══════════
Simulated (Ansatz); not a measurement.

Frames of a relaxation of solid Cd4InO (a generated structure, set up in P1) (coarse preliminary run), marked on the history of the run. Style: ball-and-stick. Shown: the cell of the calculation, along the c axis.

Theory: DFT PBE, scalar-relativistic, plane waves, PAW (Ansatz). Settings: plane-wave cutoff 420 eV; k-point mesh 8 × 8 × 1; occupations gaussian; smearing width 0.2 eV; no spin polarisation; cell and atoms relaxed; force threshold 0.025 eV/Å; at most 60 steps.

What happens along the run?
══════════

# Assigned task
Go through the listing and transcribe all of it exactly.

# Written reply
Simulated (Ansatz); not a measurement.

Frames of a relaxation of solid Cd4InO (a generated structure, set up in P1) (coarse preliminary run), marked on the history of the run. Style: ball-and-stick. Shown: the cell of the calculation, along the c axis.

Theory: DFT PBE, scalar-relativistic, plane waves, PAW (Ansatz). Settings: plane-wave cutoff 420 eV; k-point mesh 8 × 8 × 1; occupations gaussian; smearing width 0.2 eV; no spin polarisation; cell and atoms relaxed; force threshold 0.025 eV/Å; at most 60 steps.

What happens along the run?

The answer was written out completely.